** Dataset extract follows **
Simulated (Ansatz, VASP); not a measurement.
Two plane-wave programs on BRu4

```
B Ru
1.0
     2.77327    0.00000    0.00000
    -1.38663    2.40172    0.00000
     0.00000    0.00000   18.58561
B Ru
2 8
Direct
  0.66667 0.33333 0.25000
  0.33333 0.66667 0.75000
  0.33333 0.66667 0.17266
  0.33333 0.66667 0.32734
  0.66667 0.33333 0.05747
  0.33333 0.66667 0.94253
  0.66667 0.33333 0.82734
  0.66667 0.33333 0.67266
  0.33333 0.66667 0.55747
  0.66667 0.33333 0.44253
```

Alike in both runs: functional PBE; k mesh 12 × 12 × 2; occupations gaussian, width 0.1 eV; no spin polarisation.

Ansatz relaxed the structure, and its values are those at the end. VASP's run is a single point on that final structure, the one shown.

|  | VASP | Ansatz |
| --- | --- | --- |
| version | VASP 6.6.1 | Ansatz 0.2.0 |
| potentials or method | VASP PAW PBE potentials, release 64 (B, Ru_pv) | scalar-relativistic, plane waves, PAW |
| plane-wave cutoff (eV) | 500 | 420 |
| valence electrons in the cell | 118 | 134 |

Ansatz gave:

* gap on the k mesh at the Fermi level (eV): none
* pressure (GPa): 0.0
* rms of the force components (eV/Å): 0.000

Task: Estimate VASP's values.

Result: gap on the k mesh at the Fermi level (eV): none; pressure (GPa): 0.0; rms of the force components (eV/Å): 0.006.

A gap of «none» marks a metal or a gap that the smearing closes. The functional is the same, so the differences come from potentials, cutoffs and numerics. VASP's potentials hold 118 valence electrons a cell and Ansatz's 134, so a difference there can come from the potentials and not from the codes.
** End of Dataset extract **

● Brief: Return the entries above unchanged, starting at the first line and stopping after the line with "Result: gap on".

● Your response:
Simulated (Ansatz, VASP); not a measurement.
Two plane-wave programs on BRu4

```
B Ru
1.0
     2.77327    0.00000    0.00000
    -1.38663    2.40172    0.00000
     0.00000    0.00000   18.58561
B Ru
2 8
Direct
  0.66667 0.33333 0.25000
  0.33333 0.66667 0.75000
  0.33333 0.66667 0.17266
  0.33333 0.66667 0.32734
  0.66667 0.33333 0.05747
  0.33333 0.66667 0.94253
  0.66667 0.33333 0.82734
  0.66667 0.33333 0.67266
  0.33333 0.66667 0.55747
  0.66667 0.33333 0.44253
```

Alike in both runs: functional PBE; k mesh 12 × 12 × 2; occupations gaussian, width 0.1 eV; no spin polarisation.

Ansatz relaxed the structure, and its values are those at the end. VASP's run is a single point on that final structure, the one shown.

|  | VASP | Ansatz |
| --- | --- | --- |
| version | VASP 6.6.1 | Ansatz 0.2.0 |
| potentials or method | VASP PAW PBE potentials, release 64 (B, Ru_pv) | scalar-relativistic, plane waves, PAW |
| plane-wave cutoff (eV) | 500 | 420 |
| valence electrons in the cell | 118 | 134 |

Ansatz gave:

* gap on the k mesh at the Fermi level (eV): none
* pressure (GPa): 0.0
* rms of the force components (eV/Å): 0.000

Task: Estimate VASP's values.

Result: gap on the k mesh at the Fermi level (eV): none; pressure (GPa): 0.0; rms of the force components (eV/Å): 0.006.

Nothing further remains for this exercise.